= = = = =
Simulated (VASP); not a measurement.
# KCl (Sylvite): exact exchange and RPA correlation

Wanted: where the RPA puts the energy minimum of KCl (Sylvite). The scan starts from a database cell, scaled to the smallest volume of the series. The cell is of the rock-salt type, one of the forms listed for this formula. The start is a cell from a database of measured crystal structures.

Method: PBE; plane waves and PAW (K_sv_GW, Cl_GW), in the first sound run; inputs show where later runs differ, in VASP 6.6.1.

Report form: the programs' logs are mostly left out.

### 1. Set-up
= = = = =

Requirement: Return the records in full, exactly as they read.

Task result:
Simulated (VASP); not a measurement.
# KCl (Sylvite): exact exchange and RPA correlation

Wanted: where the RPA puts the energy minimum of KCl (Sylvite). The scan starts from a database cell, scaled to the smallest volume of the series. The cell is of the rock-salt type, one of the forms listed for this formula. The start is a cell from a database of measured crystal structures.

Method: PBE; plane waves and PAW (K_sv_GW, Cl_GW), in the first sound run; inputs show where later runs differ, in VASP 6.6.1.

Report form: the programs' logs are mostly left out.

### 1. Set-up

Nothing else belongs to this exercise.